╔══

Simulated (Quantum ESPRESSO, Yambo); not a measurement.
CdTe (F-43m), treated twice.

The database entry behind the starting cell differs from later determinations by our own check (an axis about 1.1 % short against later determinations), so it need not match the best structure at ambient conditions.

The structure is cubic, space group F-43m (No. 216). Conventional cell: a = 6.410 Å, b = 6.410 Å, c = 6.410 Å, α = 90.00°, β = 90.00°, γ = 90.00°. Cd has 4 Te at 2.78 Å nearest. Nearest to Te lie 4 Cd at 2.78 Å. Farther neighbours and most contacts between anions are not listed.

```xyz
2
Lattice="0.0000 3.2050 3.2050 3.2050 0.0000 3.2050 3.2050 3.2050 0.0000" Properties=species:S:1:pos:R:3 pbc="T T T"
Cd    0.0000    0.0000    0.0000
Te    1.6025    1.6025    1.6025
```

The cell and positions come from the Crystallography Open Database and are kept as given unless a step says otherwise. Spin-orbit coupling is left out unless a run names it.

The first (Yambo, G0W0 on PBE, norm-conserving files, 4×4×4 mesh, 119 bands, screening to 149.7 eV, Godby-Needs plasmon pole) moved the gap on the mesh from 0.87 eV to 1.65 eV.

╚══

**ACTIVITY:**
All lines in the listing above should be written out again exactly.

**RESULT:**
Simulated (Quantum ESPRESSO, Yambo); not a measurement.
CdTe (F-43m), treated twice.

The database entry behind the starting cell differs from later determinations by our own check (an axis about 1.1 % short against later determinations), so it need not match the best structure at ambient conditions.

The structure is cubic, space group F-43m (No. 216). Conventional cell: a = 6.410 Å, b = 6.410 Å, c = 6.410 Å, α = 90.00°, β = 90.00°, γ = 90.00°. Cd has 4 Te at 2.78 Å nearest. Nearest to Te lie 4 Cd at 2.78 Å. Farther neighbours and most contacts between anions are not listed.

```xyz
2
Lattice="0.0000 3.2050 3.2050 3.2050 0.0000 3.2050 3.2050 3.2050 0.0000" Properties=species:S:1:pos:R:3 pbc="T T T"
Cd    0.0000    0.0000    0.0000
Te    1.6025    1.6025    1.6025
```

The cell and positions come from the Crystallography Open Database and are kept as given unless a step says otherwise. Spin-orbit coupling is left out unless a run names it.

The first (Yambo, G0W0 on PBE, norm-conserving files, 4×4×4 mesh, 119 bands, screening to 149.7 eV, Godby-Needs plasmon pole) moved the gap on the mesh from 0.87 eV to 1.65 eV.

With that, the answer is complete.